=== Supplied information ===

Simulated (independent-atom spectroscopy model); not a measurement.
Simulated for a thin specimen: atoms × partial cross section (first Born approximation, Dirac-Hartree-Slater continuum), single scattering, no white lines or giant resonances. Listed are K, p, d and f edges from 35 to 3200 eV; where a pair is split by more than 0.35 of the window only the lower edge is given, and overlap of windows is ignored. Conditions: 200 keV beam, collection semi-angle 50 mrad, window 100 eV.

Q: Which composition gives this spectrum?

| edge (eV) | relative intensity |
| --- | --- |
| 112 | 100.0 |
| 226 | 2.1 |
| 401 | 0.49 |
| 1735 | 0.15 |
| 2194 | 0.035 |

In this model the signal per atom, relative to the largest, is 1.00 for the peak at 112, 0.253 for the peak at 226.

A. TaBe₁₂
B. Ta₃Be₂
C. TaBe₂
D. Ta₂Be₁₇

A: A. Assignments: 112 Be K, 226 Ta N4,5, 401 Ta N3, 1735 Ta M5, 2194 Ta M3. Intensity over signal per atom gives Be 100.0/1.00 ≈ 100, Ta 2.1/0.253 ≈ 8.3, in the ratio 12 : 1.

===

Once the line containing "112 | 100.0 |" has been set down, nothing more is wanted; set down each line of the listing above up to it exactly, starting with the first.

Simulated (independent-atom spectroscopy model); not a measurement.
Simulated for a thin specimen: atoms × partial cross section (first Born approximation, Dirac-Hartree-Slater continuum), single scattering, no white lines or giant resonances. Listed are K, p, d and f edges from 35 to 3200 eV; where a pair is split by more than 0.35 of the window only the lower edge is given, and overlap of windows is ignored. Conditions: 200 keV beam, collection semi-angle 50 mrad, window 100 eV.

Q: Which composition gives this spectrum?

| edge (eV) | relative intensity |
| --- | --- |
| 112 | 100.0 |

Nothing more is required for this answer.